→ **INFORMATION SUPPLIED**:
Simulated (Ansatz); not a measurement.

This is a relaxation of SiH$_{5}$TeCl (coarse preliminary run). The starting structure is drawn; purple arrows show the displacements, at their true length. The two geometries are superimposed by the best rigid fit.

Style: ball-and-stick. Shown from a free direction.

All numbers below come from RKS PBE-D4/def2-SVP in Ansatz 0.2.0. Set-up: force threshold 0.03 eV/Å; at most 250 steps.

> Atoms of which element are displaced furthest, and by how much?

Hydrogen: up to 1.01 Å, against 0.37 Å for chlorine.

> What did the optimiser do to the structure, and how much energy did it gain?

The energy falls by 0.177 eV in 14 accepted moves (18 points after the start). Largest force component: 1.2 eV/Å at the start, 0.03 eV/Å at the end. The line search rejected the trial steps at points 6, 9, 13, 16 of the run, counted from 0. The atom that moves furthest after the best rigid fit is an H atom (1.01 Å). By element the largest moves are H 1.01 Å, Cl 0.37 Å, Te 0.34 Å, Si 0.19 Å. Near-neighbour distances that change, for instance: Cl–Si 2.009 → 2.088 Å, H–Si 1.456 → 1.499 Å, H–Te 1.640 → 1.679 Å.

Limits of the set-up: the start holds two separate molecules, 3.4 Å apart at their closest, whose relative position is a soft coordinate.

→ **REQUIRED ACTION**: Reproduce every line of the entries above, unchanged, from the very first one down to and including the line containing "did it gain?".

→ **WRITTEN REPLY**:
Simulated (Ansatz); not a measurement.

This is a relaxation of SiH$_{5}$TeCl (coarse preliminary run). The starting structure is drawn; purple arrows show the displacements, at their true length. The two geometries are superimposed by the best rigid fit.

Style: ball-and-stick. Shown from a free direction.

All numbers below come from RKS PBE-D4/def2-SVP in Ansatz 0.2.0. Set-up: force threshold 0.03 eV/Å; at most 250 steps.

> Atoms of which element are displaced furthest, and by how much?

Hydrogen: up to 1.01 Å, against 0.37 Å for chlorine.

> What did the optimiser do to the structure, and how much energy did it gain?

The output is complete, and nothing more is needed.